• **REQUIREMENT**: Take the records below and print them verbatim up to and including the line that carries "Core potentials replace".

***

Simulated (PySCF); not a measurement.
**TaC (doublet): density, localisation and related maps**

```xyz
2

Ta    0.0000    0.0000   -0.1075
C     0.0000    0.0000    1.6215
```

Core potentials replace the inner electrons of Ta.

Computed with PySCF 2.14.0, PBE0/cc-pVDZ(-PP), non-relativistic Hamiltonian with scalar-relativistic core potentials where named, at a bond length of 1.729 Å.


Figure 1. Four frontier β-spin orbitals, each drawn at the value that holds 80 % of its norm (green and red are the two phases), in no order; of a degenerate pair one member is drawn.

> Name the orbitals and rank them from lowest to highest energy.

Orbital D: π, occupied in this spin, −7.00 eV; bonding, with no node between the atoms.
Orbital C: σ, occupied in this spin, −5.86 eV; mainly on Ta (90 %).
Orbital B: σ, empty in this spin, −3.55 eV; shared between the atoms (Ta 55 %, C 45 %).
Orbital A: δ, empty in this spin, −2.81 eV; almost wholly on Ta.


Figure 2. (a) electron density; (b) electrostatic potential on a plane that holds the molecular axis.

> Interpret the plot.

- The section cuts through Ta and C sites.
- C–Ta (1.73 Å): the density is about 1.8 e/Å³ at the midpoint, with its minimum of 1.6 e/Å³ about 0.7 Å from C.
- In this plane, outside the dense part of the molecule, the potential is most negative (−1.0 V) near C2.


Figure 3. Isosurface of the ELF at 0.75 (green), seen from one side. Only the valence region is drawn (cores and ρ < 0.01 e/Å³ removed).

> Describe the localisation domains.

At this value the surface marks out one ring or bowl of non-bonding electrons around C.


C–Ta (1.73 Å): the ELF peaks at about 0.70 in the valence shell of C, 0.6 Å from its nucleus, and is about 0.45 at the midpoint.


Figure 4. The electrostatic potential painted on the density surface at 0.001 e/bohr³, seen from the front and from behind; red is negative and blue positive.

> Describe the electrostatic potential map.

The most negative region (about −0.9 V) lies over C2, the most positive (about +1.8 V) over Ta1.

***

• **ANSWER SPACE**:
Simulated (PySCF); not a measurement.
**TaC (doublet): density, localisation and related maps**

```xyz
2

Ta    0.0000    0.0000   -0.1075
C     0.0000    0.0000    1.6215
```

Core potentials replace the inner electrons of Ta.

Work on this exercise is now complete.